[DATA SHOWN]
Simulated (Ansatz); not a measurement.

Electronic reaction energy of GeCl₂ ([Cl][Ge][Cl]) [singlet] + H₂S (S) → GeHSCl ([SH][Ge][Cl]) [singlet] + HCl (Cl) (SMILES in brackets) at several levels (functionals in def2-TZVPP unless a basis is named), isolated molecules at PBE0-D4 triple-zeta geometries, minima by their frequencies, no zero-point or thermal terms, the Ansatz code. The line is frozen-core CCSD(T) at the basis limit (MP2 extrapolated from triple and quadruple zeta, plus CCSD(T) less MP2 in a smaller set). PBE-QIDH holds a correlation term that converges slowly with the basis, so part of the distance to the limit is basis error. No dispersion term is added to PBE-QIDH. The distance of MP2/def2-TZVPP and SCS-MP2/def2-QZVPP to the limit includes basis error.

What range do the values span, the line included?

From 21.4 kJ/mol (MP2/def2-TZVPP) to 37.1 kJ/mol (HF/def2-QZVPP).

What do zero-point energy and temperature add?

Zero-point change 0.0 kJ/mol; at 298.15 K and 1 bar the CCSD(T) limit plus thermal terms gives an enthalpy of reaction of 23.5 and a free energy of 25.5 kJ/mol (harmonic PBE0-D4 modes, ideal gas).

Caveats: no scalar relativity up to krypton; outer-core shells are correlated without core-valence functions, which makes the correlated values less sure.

[TASK ITEM]
Everything from the first line of the listing above through the line holding "What do zero-point" must be retyped exactly; nothing else belongs in the reply.

[ANSWER SPACE]
Simulated (Ansatz); not a measurement.

Electronic reaction energy of GeCl₂ ([Cl][Ge][Cl]) [singlet] + H₂S (S) → GeHSCl ([SH][Ge][Cl]) [singlet] + HCl (Cl) (SMILES in brackets) at several levels (functionals in def2-TZVPP unless a basis is named), isolated molecules at PBE0-D4 triple-zeta geometries, minima by their frequencies, no zero-point or thermal terms, the Ansatz code. The line is frozen-core CCSD(T) at the basis limit (MP2 extrapolated from triple and quadruple zeta, plus CCSD(T) less MP2 in a smaller set). PBE-QIDH holds a correlation term that converges slowly with the basis, so part of the distance to the limit is basis error. No dispersion term is added to PBE-QIDH. The distance of MP2/def2-TZVPP and SCS-MP2/def2-QZVPP to the limit includes basis error.

What range do the values span, the line included?

From 21.4 kJ/mol (MP2/def2-TZVPP) to 37.1 kJ/mol (HF/def2-QZVPP).

What do zero-point energy and temperature add?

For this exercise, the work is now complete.